+++ Material supplied +++

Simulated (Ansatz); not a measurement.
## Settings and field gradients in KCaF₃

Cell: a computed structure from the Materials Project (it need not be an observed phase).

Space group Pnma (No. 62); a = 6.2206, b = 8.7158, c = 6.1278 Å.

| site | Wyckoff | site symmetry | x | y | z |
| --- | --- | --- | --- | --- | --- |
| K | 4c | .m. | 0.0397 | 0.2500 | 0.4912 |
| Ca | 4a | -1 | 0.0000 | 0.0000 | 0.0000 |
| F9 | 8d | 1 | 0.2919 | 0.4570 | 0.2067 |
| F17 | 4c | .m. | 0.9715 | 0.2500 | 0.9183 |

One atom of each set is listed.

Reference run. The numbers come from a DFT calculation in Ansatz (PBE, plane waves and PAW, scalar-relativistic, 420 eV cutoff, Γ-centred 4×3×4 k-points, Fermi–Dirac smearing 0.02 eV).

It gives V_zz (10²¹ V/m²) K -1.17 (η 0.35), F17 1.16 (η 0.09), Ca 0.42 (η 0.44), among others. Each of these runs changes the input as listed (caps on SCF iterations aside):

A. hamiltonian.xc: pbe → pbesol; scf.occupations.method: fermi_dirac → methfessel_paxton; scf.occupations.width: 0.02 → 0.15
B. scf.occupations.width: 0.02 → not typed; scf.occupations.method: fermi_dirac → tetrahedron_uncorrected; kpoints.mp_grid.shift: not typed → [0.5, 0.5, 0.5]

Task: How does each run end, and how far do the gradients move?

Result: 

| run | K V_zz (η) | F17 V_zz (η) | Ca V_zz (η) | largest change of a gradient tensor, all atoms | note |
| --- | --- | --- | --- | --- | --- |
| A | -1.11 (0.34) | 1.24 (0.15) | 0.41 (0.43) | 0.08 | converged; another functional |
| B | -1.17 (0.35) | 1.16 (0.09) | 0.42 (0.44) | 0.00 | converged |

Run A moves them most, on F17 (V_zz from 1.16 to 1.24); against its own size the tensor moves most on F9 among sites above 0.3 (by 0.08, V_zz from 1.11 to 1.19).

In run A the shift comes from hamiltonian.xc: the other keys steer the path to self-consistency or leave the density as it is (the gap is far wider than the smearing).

+++

- Work order: Nothing but an exact copy of the lines from the start of the entries through the line containing "0.2500 | 0.4912 |" belongs in the response.

- Answer section:
Simulated (Ansatz); not a measurement.
## Settings and field gradients in KCaF₃

Cell: a computed structure from the Materials Project (it need not be an observed phase).

Space group Pnma (No. 62); a = 6.2206, b = 8.7158, c = 6.1278 Å.

| site | Wyckoff | site symmetry | x | y | z |
| --- | --- | --- | --- | --- | --- |
| K | 4c | .m. | 0.0397 | 0.2500 | 0.4912 |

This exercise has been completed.